(Entries shown)
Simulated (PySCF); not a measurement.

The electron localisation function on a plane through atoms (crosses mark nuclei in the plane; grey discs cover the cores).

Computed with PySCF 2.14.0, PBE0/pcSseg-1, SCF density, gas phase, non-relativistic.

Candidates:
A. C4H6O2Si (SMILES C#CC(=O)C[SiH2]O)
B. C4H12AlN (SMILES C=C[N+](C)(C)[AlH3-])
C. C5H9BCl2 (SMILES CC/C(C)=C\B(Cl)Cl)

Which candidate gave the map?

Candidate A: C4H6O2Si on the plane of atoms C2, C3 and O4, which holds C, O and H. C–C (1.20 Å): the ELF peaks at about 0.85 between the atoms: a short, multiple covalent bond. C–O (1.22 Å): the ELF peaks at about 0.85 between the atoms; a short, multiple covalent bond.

(Brief) Write out exactly the lines that fall from the line with "B. C4H12AlN (SMILES C=C[N+](C)(C)[AlH3-])" to the line with "Which candidate gave the map?" in the records above, keeping both ends.

(Response area)
B. C4H12AlN (SMILES C=C[N+](C)(C)[AlH3-])
C. C5H9BCl2 (SMILES CC/C(C)=C\B(Cl)Cl)

Which candidate gave the map?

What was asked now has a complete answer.